Records provided Start Marker

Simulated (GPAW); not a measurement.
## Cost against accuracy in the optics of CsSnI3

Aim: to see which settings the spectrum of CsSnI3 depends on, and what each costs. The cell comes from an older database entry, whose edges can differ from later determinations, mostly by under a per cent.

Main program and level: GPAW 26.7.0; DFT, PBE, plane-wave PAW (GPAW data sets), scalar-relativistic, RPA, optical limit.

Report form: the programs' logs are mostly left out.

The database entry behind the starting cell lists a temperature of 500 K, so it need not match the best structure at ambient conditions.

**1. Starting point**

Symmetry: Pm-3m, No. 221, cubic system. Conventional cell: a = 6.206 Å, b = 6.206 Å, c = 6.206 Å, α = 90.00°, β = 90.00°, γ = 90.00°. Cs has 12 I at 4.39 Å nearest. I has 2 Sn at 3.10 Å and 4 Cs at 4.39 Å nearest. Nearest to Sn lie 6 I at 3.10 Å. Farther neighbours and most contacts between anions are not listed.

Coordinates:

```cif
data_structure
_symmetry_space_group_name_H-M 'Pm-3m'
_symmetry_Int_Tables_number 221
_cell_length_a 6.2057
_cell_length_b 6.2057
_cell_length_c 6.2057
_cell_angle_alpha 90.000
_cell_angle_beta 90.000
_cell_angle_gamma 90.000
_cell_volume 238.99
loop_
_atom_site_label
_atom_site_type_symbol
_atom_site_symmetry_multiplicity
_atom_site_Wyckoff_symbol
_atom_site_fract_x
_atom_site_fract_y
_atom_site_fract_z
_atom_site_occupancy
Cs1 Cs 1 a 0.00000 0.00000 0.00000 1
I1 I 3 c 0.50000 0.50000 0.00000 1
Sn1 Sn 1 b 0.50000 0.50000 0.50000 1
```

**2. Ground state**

Records provided End Marker

> **Exercise**
Once you reach the line containing "## Cost against", include it and stop; until then, reproduce each line of the listing from its start exactly.

> **Your response**
Simulated (GPAW); not a measurement.
## Cost against accuracy in the optics of CsSnI3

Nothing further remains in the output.